# Study material
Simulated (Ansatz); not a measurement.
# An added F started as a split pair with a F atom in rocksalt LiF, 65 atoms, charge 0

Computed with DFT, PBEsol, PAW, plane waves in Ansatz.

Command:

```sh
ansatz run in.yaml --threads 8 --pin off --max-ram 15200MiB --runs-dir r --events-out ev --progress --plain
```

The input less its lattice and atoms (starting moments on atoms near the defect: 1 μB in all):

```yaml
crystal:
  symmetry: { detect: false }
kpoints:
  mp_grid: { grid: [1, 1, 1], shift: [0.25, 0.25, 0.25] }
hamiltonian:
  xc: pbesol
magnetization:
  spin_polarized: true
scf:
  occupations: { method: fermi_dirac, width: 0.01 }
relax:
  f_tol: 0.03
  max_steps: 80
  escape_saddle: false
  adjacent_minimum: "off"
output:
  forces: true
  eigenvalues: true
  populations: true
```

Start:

# Exercise
Go through the listing and copy each line exactly.

# Exercise response
Simulated (Ansatz); not a measurement.
# An added F started as a split pair with a F atom in rocksalt LiF, 65 atoms, charge 0

Computed with DFT, PBEsol, PAW, plane waves in Ansatz.

Command:

```sh
ansatz run in.yaml --threads 8 --pin off --max-ram 15200MiB --runs-dir r --events-out ev --progress --plain
```

The input less its lattice and atoms (starting moments on atoms near the defect: 1 μB in all):

```yaml
crystal:
  symmetry: { detect: false }
kpoints:
  mp_grid: { grid: [1, 1, 1], shift: [0.25, 0.25, 0.25] }
hamiltonian:
  xc: pbesol
magnetization:
  spin_polarized: true
scf:
  occupations: { method: fermi_dirac, width: 0.01 }
relax:
  f_tol: 0.03
  max_steps: 80
  escape_saddle: false
  adjacent_minimum: "off"
output:
  forces: true
  eigenvalues: true
  populations: true
```

Start:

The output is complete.